Please write out exactly the lines of the data below from the line holding "Method: tblite 0.8.0, GFN2-xTB" through the line holding "structure is relaxed?**", and leave out the rest.

────────────────
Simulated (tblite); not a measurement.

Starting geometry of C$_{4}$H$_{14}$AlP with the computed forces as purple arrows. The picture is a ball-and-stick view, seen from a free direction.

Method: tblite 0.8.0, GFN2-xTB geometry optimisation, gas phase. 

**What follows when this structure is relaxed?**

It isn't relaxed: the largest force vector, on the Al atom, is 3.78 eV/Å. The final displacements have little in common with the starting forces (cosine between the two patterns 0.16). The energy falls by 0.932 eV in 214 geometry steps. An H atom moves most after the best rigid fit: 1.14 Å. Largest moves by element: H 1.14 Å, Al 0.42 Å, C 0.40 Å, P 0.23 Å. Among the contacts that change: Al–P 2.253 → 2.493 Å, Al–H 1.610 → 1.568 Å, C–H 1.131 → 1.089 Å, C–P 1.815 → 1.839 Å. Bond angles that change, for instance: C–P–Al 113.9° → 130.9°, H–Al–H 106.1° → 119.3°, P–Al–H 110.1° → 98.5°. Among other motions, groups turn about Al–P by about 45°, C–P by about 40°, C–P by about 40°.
────────────────

Answer box>
Method: tblite 0.8.0, GFN2-xTB geometry optimisation, gas phase. 

**What follows when this structure is relaxed?**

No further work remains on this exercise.